Please retype all of the following entries exactly.

___ INFORMATION ___
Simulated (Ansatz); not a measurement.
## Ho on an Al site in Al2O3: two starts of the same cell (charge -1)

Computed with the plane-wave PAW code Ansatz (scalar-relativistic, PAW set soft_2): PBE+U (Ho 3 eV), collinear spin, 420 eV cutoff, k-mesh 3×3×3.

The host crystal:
___

## EXERCISE ANSWER
Simulated (Ansatz); not a measurement.
## Ho on an Al site in Al2O3: two starts of the same cell (charge -1)

Computed with the plane-wave PAW code Ansatz (scalar-relativistic, PAW set soft_2): PBE+U (Ho 3 eV), collinear spin, 420 eV cutoff, k-mesh 3×3×3.

The host crystal:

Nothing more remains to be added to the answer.